## Study material
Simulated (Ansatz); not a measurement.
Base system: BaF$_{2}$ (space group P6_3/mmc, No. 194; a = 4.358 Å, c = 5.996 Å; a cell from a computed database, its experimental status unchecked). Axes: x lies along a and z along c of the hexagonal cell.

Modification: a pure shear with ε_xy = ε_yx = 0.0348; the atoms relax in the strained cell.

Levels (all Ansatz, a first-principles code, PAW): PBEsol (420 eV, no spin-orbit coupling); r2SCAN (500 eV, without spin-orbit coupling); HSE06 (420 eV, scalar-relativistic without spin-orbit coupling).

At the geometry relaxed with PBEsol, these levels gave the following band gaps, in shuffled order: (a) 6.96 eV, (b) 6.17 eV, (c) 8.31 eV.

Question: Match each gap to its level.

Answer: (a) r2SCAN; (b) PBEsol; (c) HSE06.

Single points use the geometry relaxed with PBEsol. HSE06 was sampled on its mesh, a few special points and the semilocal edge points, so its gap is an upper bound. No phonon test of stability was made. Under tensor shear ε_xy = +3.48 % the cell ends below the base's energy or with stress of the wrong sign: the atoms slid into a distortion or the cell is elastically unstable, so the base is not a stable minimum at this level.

## Requirement
Above are the records; from them, give again exactly the lines from the one containing "the hexagonal cell." to the one containing "Answer: (a) r2SCAN; (b) PBEsol; (c) HSE06.", both lines included, and nothing more.

## Exercise response
Base system: BaF$_{2}$ (space group P6_3/mmc, No. 194; a = 4.358 Å, c = 5.996 Å; a cell from a computed database, its experimental status unchecked). Axes: x lies along a and z along c of the hexagonal cell.

Modification: a pure shear with ε_xy = ε_yx = 0.0348; the atoms relax in the strained cell.

Levels (all Ansatz, a first-principles code, PAW): PBEsol (420 eV, no spin-orbit coupling); r2SCAN (500 eV, without spin-orbit coupling); HSE06 (420 eV, scalar-relativistic without spin-orbit coupling).

At the geometry relaxed with PBEsol, these levels gave the following band gaps, in shuffled order: (a) 6.96 eV, (b) 6.17 eV, (c) 8.31 eV.

Question: Match each gap to its level.

Answer: (a) r2SCAN; (b) PBEsol; (c) HSE06.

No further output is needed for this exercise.